» Data excerpts:
+---+
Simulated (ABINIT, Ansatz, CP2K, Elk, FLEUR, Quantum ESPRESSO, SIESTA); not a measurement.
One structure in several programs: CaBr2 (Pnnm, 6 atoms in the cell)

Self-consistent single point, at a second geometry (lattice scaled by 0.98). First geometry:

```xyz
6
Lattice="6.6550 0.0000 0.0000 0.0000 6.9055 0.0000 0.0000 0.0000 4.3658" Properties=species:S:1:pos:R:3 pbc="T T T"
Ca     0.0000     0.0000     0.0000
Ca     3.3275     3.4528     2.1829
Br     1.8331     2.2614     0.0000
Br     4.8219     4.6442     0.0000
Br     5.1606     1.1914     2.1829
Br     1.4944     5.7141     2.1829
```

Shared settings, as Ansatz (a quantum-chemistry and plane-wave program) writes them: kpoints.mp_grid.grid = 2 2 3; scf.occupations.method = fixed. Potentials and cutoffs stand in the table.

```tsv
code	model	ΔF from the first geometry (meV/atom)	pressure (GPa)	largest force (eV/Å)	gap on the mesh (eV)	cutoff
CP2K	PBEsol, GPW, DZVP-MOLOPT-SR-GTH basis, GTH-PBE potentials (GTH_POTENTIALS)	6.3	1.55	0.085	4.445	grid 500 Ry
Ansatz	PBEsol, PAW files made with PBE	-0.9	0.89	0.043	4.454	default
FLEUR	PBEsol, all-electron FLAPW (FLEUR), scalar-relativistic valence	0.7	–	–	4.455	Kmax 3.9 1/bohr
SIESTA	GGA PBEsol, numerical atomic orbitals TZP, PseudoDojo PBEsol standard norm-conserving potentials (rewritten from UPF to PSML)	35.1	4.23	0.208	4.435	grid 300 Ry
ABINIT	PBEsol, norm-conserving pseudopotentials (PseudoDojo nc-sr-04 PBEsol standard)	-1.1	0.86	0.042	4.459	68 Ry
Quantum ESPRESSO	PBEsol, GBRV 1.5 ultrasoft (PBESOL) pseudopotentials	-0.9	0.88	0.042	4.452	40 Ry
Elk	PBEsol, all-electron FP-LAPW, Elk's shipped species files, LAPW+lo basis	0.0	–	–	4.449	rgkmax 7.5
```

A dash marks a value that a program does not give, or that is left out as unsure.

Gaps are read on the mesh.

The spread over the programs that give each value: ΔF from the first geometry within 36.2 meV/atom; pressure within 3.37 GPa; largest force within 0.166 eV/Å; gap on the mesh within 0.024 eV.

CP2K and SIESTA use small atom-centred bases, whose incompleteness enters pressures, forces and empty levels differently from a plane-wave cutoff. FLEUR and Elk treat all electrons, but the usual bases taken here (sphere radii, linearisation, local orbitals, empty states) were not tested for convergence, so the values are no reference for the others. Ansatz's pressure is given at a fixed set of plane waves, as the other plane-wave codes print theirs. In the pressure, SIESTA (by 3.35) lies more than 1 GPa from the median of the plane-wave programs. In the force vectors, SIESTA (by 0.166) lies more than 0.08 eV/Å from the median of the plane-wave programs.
+---+

» Work request: Retype the portion of the data above that starts on the line with "Gaps are read on the mesh." and finishes on the line with "The spread over", including both of those lines.

» Response:
Gaps are read on the mesh.

The spread over the programs that give each value: ΔF from the first geometry within 36.2 meV/atom; pressure within 3.37 GPa; largest force within 0.166 eV/Å; gap on the mesh within 0.024 eV.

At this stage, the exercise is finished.